=-=-=-=-=

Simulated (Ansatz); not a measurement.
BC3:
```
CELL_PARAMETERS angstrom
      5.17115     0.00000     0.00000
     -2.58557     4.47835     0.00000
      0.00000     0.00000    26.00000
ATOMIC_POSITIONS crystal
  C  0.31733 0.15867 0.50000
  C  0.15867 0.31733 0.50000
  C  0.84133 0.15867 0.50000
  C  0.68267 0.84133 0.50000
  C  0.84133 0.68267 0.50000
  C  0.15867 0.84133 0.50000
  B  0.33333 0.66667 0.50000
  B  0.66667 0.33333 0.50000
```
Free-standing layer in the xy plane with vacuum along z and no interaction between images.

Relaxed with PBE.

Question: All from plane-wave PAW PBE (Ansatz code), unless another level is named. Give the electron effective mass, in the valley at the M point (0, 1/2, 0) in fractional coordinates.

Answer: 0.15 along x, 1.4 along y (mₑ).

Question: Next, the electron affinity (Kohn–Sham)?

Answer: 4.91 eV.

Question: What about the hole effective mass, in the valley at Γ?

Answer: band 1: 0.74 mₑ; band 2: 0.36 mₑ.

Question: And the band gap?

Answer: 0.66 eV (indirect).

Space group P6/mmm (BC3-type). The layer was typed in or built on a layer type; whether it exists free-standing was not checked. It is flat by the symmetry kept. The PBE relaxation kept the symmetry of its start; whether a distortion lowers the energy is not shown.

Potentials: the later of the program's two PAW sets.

=-=-=-=-=

WORK ORDER: Once you find the line with "Relaxed with PBE." above, print it and every line after it up to and including the line with "Space group P6/mmm", exactly as written and nothing else.

ANSWER SECTION:
Relaxed with PBE.

Question: All from plane-wave PAW PBE (Ansatz code), unless another level is named. Give the electron effective mass, in the valley at the M point (0, 1/2, 0) in fractional coordinates.

Answer: 0.15 along x, 1.4 along y (mₑ).

Question: Next, the electron affinity (Kohn–Sham)?

Answer: 4.91 eV.

Question: What about the hole effective mass, in the valley at Γ?

Answer: band 1: 0.74 mₑ; band 2: 0.36 mₑ.

Question: And the band gap?

Answer: 0.66 eV (indirect).

Space group P6/mmm (BC3-type). The layer was typed in or built on a layer type; whether it exists free-standing was not checked. It is flat by the symmetry kept. The PBE relaxation kept the symmetry of its start; whether a distortion lowers the energy is not shown.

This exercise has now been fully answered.